▶ _SOURCE INFORMATION_
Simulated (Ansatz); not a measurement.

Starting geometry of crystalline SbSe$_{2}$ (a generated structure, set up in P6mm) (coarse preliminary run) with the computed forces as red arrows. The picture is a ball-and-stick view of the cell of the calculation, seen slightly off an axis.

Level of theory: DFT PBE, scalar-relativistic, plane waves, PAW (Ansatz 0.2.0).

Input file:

▶ _REQUIREMENT_
Every record in the material above should be set down exactly.

▶ _ANSWER AREA_
Simulated (Ansatz); not a measurement.

Starting geometry of crystalline SbSe$_{2}$ (a generated structure, set up in P6mm) (coarse preliminary run) with the computed forces as red arrows. The picture is a ball-and-stick view of the cell of the calculation, seen slightly off an axis.

Level of theory: DFT PBE, scalar-relativistic, plane waves, PAW (Ansatz 0.2.0).

Input file:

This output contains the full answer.